*** Begin section ***

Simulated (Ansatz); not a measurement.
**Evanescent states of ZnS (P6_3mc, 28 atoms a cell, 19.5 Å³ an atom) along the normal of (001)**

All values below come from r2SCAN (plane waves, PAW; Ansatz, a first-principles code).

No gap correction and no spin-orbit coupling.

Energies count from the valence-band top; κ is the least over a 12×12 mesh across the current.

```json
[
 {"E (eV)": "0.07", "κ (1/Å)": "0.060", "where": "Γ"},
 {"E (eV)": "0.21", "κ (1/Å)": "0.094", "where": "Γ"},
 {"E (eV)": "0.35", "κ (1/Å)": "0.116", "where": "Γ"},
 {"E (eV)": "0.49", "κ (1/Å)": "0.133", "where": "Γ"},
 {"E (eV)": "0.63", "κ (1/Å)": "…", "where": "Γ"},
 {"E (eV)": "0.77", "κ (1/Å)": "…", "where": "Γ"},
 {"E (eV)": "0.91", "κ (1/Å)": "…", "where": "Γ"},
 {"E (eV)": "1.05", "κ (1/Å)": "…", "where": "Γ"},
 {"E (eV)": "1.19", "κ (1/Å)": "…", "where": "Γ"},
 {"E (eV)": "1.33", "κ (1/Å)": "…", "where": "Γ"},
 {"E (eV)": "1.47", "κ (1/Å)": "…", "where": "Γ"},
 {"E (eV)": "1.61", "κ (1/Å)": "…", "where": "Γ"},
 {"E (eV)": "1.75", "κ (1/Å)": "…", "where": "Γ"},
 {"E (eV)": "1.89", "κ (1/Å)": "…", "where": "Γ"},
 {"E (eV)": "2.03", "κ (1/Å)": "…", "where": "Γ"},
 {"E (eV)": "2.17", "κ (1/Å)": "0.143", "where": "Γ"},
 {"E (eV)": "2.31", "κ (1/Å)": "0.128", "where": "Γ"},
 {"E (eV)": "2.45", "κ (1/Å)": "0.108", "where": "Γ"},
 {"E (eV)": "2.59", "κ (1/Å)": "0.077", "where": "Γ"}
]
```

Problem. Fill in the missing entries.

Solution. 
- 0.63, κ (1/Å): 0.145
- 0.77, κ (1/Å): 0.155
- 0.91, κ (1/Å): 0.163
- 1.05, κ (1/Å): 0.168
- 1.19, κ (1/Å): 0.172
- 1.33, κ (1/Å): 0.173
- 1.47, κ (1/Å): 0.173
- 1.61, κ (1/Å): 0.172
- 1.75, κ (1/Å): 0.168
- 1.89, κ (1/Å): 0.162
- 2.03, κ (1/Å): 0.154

*** End section ***

Required action:
Retype every line up to and including the one that contains "- 1.89, κ (1/Å): 0.162", beginning at the first line of the records, with no edits.

Reply:
Simulated (Ansatz); not a measurement.
**Evanescent states of ZnS (P6_3mc, 28 atoms a cell, 19.5 Å³ an atom) along the normal of (001)**

All values below come from r2SCAN (plane waves, PAW; Ansatz, a first-principles code).

No gap correction and no spin-orbit coupling.

Energies count from the valence-band top; κ is the least over a 12×12 mesh across the current.

```json
[
 {"E (eV)": "0.07", "κ (1/Å)": "0.060", "where": "Γ"},
 {"E (eV)": "0.21", "κ (1/Å)": "0.094", "where": "Γ"},
 {"E (eV)": "0.35", "κ (1/Å)": "0.116", "where": "Γ"},
 {"E (eV)": "0.49", "κ (1/Å)": "0.133", "where": "Γ"},
 {"E (eV)": "0.63", "κ (1/Å)": "…", "where": "Γ"},
 {"E (eV)": "0.77", "κ (1/Å)": "…", "where": "Γ"},
 {"E (eV)": "0.91", "κ (1/Å)": "…", "where": "Γ"},
 {"E (eV)": "1.05", "κ (1/Å)": "…", "where": "Γ"},
 {"E (eV)": "1.19", "κ (1/Å)": "…", "where": "Γ"},
 {"E (eV)": "1.33", "κ (1/Å)": "…", "where": "Γ"},
 {"E (eV)": "1.47", "κ (1/Å)": "…", "where": "Γ"},
 {"E (eV)": "1.61", "κ (1/Å)": "…", "where": "Γ"},
 {"E (eV)": "1.75", "κ (1/Å)": "…", "where": "Γ"},
 {"E (eV)": "1.89", "κ (1/Å)": "…", "where": "Γ"},
 {"E (eV)": "2.03", "κ (1/Å)": "…", "where": "Γ"},
 {"E (eV)": "2.17", "κ (1/Å)": "0.143", "where": "Γ"},
 {"E (eV)": "2.31", "κ (1/Å)": "0.128", "where": "Γ"},
 {"E (eV)": "2.45", "κ (1/Å)": "0.108", "where": "Γ"},
 {"E (eV)": "2.59", "κ (1/Å)": "0.077", "where": "Γ"}
]
```

Problem. Fill in the missing entries.

Solution. 
- 0.63, κ (1/Å): 0.145
- 0.77, κ (1/Å): 0.155
- 0.91, κ (1/Å): 0.163
- 1.05, κ (1/Å): 0.168
- 1.19, κ (1/Å): 0.172
- 1.33, κ (1/Å): 0.173
- 1.47, κ (1/Å): 0.173
- 1.61, κ (1/Å): 0.172
- 1.75, κ (1/Å): 0.168
- 1.89, κ (1/Å): 0.162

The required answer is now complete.